• [Data extract]
_____

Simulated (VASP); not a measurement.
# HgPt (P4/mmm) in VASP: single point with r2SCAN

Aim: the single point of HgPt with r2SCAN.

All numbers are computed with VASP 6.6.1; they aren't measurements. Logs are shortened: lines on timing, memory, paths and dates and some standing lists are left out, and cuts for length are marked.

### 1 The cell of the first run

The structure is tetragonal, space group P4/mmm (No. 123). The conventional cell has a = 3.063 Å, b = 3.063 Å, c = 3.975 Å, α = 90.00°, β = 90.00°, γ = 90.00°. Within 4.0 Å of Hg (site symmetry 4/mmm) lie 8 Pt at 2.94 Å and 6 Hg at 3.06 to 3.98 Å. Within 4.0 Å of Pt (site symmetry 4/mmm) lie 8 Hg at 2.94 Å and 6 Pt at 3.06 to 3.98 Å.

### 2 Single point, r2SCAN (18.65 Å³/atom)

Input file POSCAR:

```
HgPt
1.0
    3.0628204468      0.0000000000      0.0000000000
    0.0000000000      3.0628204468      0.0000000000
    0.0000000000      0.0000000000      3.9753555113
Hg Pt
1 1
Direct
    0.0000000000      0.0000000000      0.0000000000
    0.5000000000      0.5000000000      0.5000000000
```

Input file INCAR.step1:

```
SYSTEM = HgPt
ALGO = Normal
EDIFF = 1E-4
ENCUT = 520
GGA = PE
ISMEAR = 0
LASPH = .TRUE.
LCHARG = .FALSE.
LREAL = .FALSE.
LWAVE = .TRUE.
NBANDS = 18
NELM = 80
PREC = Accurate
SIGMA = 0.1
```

_____

• [Work request] Please give an exact copy of the lines above, beginning with the line containing "# HgPt (P4/mmm)" and running through the line containing "All numbers are", and of no other lines.

• [Response area]
# HgPt (P4/mmm) in VASP: single point with r2SCAN

Aim: the single point of HgPt with r2SCAN.

All numbers are computed with VASP 6.6.1; they aren't measurements. Logs are shortened: lines on timing, memory, paths and dates and some standing lists are left out, and cuts for length are marked.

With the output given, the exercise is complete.